==========

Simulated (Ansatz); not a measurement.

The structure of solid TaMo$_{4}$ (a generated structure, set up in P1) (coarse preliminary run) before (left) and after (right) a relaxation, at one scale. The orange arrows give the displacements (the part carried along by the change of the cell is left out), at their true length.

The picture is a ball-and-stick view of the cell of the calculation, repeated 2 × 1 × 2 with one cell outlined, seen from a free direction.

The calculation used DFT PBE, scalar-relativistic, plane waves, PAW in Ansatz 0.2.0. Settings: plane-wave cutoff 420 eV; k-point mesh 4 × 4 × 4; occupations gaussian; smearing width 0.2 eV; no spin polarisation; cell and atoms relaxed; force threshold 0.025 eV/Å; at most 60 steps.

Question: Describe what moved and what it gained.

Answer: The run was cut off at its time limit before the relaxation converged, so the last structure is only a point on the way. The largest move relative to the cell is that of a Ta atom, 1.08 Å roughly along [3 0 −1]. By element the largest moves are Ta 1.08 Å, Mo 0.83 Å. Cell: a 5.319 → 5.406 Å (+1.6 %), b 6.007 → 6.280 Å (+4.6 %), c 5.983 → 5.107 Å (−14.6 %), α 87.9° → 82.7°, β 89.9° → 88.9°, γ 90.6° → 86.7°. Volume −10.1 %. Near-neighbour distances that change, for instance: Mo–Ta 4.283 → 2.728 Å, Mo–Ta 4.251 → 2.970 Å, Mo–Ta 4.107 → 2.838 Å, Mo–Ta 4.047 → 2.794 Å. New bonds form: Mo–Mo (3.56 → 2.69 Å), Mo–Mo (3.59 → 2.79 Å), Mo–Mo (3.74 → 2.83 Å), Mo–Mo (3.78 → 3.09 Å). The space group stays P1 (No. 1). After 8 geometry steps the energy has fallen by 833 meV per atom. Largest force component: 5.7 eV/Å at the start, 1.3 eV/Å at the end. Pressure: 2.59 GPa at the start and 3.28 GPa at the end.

==========

## Assignment
Would you print exactly and only the lines of the material above that run from the line with "The structure of" through the line with "Question: Describe what", both included?

## Task result
The structure of solid TaMo$_{4}$ (a generated structure, set up in P1) (coarse preliminary run) before (left) and after (right) a relaxation, at one scale. The orange arrows give the displacements (the part carried along by the change of the cell is left out), at their true length.

The picture is a ball-and-stick view of the cell of the calculation, repeated 2 × 1 × 2 with one cell outlined, seen from a free direction.

The calculation used DFT PBE, scalar-relativistic, plane waves, PAW in Ansatz 0.2.0. Settings: plane-wave cutoff 420 eV; k-point mesh 4 × 4 × 4; occupations gaussian; smearing width 0.2 eV; no spin polarisation; cell and atoms relaxed; force threshold 0.025 eV/Å; at most 60 steps.

Question: Describe what moved and what it gained.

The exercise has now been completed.